_BRIEF_
The whole listing is to be transcribed exactly as it stands.

_SOURCE INFORMATION_
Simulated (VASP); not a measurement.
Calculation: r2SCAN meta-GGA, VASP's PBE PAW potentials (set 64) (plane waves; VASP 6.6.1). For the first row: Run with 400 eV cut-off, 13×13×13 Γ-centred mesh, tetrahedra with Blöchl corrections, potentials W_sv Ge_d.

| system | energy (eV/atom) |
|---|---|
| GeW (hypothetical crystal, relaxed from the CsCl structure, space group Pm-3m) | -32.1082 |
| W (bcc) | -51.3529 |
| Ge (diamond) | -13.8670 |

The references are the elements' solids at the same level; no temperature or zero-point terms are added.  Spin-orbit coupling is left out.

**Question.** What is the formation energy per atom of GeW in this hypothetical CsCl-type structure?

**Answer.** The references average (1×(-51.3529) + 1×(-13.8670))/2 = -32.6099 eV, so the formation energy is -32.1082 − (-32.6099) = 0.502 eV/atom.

_PROBLEM SOLUTION_
Simulated (VASP); not a measurement.
Calculation: r2SCAN meta-GGA, VASP's PBE PAW potentials (set 64) (plane waves; VASP 6.6.1). For the first row: Run with 400 eV cut-off, 13×13×13 Γ-centred mesh, tetrahedra with Blöchl corrections, potentials W_sv Ge_d.

| system | energy (eV/atom) |
|---|---|
| GeW (hypothetical crystal, relaxed from the CsCl structure, space group Pm-3m) | -32.1082 |
| W (bcc) | -51.3529 |
| Ge (diamond) | -13.8670 |

The references are the elements' solids at the same level; no temperature or zero-point terms are added.  Spin-orbit coupling is left out.

**Question.** What is the formation energy per atom of GeW in this hypothetical CsCl-type structure?

**Answer.** The references average (1×(-51.3529) + 1×(-13.8670))/2 = -32.6099 eV, so the formation energy is -32.1082 − (-32.6099) = 0.502 eV/atom.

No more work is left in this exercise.